• Provided material
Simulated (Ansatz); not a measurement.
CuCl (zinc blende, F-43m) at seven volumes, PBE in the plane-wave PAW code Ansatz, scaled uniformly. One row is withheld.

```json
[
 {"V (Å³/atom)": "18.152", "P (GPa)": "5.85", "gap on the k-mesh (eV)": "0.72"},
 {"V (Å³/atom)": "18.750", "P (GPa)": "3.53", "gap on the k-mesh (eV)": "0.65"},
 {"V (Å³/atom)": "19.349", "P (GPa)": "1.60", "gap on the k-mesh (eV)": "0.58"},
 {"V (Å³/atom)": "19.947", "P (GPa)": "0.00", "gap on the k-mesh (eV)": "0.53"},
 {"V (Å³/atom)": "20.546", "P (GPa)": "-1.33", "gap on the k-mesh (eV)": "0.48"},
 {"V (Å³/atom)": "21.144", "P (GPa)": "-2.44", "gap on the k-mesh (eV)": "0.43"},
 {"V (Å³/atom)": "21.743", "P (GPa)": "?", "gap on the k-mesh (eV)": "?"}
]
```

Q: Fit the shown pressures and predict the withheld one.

• Work request
Whatever the entries above contain, reproduce all of them exactly.

• Task response
Simulated (Ansatz); not a measurement.
CuCl (zinc blende, F-43m) at seven volumes, PBE in the plane-wave PAW code Ansatz, scaled uniformly. One row is withheld.

```json
[
 {"V (Å³/atom)": "18.152", "P (GPa)": "5.85", "gap on the k-mesh (eV)": "0.72"},
 {"V (Å³/atom)": "18.750", "P (GPa)": "3.53", "gap on the k-mesh (eV)": "0.65"},
 {"V (Å³/atom)": "19.349", "P (GPa)": "1.60", "gap on the k-mesh (eV)": "0.58"},
 {"V (Å³/atom)": "19.947", "P (GPa)": "0.00", "gap on the k-mesh (eV)": "0.53"},
 {"V (Å³/atom)": "20.546", "P (GPa)": "-1.33", "gap on the k-mesh (eV)": "0.48"},
 {"V (Å³/atom)": "21.144", "P (GPa)": "-2.44", "gap on the k-mesh (eV)": "0.43"},
 {"V (Å³/atom)": "21.743", "P (GPa)": "?", "gap on the k-mesh (eV)": "?"}
]
```

Q: Fit the shown pressures and predict the withheld one.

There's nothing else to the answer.